——————————
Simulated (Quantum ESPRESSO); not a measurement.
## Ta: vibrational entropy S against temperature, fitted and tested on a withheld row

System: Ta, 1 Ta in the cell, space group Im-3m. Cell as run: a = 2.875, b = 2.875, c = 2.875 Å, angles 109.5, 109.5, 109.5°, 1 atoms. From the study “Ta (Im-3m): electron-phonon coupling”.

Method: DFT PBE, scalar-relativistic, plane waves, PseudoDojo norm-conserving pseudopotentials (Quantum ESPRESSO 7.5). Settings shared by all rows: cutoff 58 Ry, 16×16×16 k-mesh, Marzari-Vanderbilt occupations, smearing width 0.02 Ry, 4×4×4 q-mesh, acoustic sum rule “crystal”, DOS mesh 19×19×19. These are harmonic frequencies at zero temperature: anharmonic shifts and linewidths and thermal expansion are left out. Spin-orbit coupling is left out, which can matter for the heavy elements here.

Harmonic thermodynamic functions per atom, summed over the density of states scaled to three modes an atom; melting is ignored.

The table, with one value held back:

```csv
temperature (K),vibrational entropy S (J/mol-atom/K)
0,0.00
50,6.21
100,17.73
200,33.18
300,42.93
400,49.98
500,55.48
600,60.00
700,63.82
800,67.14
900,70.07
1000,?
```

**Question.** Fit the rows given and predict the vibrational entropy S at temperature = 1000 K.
——————————

▶ _Brief_:
Could you please reproduce each record exactly, leaving nothing out?

▶ _Reply_:
Simulated (Quantum ESPRESSO); not a measurement.
## Ta: vibrational entropy S against temperature, fitted and tested on a withheld row

System: Ta, 1 Ta in the cell, space group Im-3m. Cell as run: a = 2.875, b = 2.875, c = 2.875 Å, angles 109.5, 109.5, 109.5°, 1 atoms. From the study “Ta (Im-3m): electron-phonon coupling”.

Method: DFT PBE, scalar-relativistic, plane waves, PseudoDojo norm-conserving pseudopotentials (Quantum ESPRESSO 7.5). Settings shared by all rows: cutoff 58 Ry, 16×16×16 k-mesh, Marzari-Vanderbilt occupations, smearing width 0.02 Ry, 4×4×4 q-mesh, acoustic sum rule “crystal”, DOS mesh 19×19×19. These are harmonic frequencies at zero temperature: anharmonic shifts and linewidths and thermal expansion are left out. Spin-orbit coupling is left out, which can matter for the heavy elements here.

Harmonic thermodynamic functions per atom, summed over the density of states scaled to three modes an atom; melting is ignored.

The table, with one value held back:

```csv
temperature (K),vibrational entropy S (J/mol-atom/K)
0,0.00
50,6.21
100,17.73
200,33.18
300,42.93
400,49.98
500,55.48
600,60.00
700,63.82
800,67.14
900,70.07
1000,?
```

**Question.** Fit the rows given and predict the vibrational entropy S at temperature = 1000 K.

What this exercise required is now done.